Required action> Exact repetition of every record is required.

Records shown>
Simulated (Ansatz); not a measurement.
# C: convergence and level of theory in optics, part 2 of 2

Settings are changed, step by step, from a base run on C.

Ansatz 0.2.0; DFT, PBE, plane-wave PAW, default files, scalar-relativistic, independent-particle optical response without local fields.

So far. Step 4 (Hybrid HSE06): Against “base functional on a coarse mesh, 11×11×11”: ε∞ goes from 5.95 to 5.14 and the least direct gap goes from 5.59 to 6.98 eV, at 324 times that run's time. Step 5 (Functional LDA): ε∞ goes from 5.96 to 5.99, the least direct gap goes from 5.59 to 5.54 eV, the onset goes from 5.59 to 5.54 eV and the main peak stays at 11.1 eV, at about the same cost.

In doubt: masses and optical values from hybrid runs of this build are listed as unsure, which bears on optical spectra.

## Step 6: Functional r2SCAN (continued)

Response area>
Simulated (Ansatz); not a measurement.
# C: convergence and level of theory in optics, part 2 of 2

Settings are changed, step by step, from a base run on C.

Ansatz 0.2.0; DFT, PBE, plane-wave PAW, default files, scalar-relativistic, independent-particle optical response without local fields.

So far. Step 4 (Hybrid HSE06): Against “base functional on a coarse mesh, 11×11×11”: ε∞ goes from 5.95 to 5.14 and the least direct gap goes from 5.59 to 6.98 eV, at 324 times that run's time. Step 5 (Functional LDA): ε∞ goes from 5.96 to 5.99, the least direct gap goes from 5.59 to 5.54 eV, the onset goes from 5.59 to 5.54 eV and the main peak stays at 11.1 eV, at about the same cost.

In doubt: masses and optical values from hybrid runs of this build are listed as unsure, which bears on optical spectra.

## Step 6: Functional r2SCAN (continued)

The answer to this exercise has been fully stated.